• **Brief**
Only the lines from the start of the entries through the line with "## (1) Starting point" are wanted; please output them exactly.

• **Extracted information**
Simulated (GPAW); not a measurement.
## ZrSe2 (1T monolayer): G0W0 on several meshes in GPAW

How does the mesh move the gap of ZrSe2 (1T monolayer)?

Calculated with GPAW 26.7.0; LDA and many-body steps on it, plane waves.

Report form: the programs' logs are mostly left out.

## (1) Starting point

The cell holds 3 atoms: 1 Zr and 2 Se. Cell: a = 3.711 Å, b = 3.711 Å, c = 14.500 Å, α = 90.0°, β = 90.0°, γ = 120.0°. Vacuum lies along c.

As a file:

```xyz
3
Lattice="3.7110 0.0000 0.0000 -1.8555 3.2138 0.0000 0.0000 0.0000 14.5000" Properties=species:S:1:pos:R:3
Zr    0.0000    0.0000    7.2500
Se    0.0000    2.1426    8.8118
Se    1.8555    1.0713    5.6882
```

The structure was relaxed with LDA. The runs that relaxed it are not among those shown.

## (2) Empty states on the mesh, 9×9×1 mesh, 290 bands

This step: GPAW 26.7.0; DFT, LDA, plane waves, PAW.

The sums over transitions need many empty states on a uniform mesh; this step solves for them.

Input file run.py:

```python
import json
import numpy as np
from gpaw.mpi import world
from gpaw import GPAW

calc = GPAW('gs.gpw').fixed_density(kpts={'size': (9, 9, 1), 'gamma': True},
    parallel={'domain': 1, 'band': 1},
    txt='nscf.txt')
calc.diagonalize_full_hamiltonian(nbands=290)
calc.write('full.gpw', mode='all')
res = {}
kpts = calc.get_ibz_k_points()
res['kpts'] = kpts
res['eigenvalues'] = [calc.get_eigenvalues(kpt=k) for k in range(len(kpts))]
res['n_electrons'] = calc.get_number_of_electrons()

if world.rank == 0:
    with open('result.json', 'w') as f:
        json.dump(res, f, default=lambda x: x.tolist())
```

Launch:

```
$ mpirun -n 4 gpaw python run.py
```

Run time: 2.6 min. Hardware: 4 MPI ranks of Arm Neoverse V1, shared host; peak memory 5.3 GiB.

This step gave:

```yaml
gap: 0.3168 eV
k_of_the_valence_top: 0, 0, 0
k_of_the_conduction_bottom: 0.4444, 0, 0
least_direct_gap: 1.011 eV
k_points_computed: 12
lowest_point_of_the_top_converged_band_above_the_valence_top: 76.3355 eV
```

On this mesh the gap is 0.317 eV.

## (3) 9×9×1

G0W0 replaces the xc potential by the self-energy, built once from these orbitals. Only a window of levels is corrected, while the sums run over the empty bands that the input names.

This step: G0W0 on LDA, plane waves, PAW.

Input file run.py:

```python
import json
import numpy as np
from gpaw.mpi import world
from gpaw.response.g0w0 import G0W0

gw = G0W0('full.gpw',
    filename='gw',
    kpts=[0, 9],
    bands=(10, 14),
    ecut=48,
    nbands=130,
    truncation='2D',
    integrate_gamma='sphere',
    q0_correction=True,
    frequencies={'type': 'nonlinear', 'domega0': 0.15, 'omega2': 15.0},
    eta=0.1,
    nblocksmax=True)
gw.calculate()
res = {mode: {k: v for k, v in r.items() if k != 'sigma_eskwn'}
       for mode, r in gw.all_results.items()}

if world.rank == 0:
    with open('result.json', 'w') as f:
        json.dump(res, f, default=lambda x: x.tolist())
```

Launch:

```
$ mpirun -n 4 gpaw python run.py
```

• **Solution**
Simulated (GPAW); not a measurement.
## ZrSe2 (1T monolayer): G0W0 on several meshes in GPAW

How does the mesh move the gap of ZrSe2 (1T monolayer)?

Calculated with GPAW 26.7.0; LDA and many-body steps on it, plane waves.

Report form: the programs' logs are mostly left out.

## (1) Starting point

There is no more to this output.